┏━━
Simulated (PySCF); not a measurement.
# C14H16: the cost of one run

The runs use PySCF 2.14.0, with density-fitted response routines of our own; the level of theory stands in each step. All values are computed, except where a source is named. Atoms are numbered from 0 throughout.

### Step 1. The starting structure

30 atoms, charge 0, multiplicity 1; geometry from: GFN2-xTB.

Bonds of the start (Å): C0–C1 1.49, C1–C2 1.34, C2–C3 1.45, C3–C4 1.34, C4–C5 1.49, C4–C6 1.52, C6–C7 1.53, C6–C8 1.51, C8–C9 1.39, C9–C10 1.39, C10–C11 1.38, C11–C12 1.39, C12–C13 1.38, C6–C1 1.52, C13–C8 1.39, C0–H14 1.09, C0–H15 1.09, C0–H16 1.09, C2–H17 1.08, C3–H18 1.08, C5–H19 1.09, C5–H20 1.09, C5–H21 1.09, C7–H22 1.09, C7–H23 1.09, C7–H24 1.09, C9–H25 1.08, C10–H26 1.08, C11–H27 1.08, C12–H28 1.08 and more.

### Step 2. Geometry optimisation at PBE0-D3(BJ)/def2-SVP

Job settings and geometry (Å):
┗━━

→ TASK ITEM: Above are the records; from them, give again exactly the lines from the one containing "Bonds of the" to the one containing "### Step 2.", both lines included, and nothing more.

→ WRITTEN SOLUTION:
Bonds of the start (Å): C0–C1 1.49, C1–C2 1.34, C2–C3 1.45, C3–C4 1.34, C4–C5 1.49, C4–C6 1.52, C6–C7 1.53, C6–C8 1.51, C8–C9 1.39, C9–C10 1.39, C10–C11 1.38, C11–C12 1.39, C12–C13 1.38, C6–C1 1.52, C13–C8 1.39, C0–H14 1.09, C0–H15 1.09, C0–H16 1.09, C2–H17 1.08, C3–H18 1.08, C5–H19 1.09, C5–H20 1.09, C5–H21 1.09, C7–H22 1.09, C7–H23 1.09, C7–H24 1.09, C9–H25 1.08, C10–H26 1.08, C11–H27 1.08, C12–H28 1.08 and more.

### Step 2. Geometry optimisation at PBE0-D3(BJ)/def2-SVP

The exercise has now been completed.